**ACTIVITY**: Repeat the first line of the listing and each line after it, exactly, through the line containing "Which is lowest in energy, and by how much?".

**GIVEN RECORDS**:
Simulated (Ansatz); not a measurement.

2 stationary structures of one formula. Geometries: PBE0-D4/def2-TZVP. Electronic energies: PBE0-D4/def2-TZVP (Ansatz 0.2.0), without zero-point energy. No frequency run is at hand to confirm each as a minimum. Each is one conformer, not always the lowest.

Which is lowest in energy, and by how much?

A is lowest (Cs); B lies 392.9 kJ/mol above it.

**EXERCISE OUTPUT**:
Simulated (Ansatz); not a measurement.

2 stationary structures of one formula. Geometries: PBE0-D4/def2-TZVP. Electronic energies: PBE0-D4/def2-TZVP (Ansatz 0.2.0), without zero-point energy. No frequency run is at hand to confirm each as a minimum. Each is one conformer, not always the lowest.

Which is lowest in energy, and by how much?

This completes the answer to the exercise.